[Task item] Each line must appear in the answer exactly as it does in the data.

[Extracted records]
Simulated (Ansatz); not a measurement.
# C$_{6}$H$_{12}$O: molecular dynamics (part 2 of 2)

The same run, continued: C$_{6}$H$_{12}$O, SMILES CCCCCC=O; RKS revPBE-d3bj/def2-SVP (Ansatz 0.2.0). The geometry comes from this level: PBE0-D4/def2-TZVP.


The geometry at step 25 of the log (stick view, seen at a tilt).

[Task response]
Simulated (Ansatz); not a measurement.
# C$_{6}$H$_{12}$O: molecular dynamics (part 2 of 2)

The same run, continued: C$_{6}$H$_{12}$O, SMILES CCCCCC=O; RKS revPBE-d3bj/def2-SVP (Ansatz 0.2.0). The geometry comes from this level: PBE0-D4/def2-TZVP.


The geometry at step 25 of the log (stick view, seen at a tilt).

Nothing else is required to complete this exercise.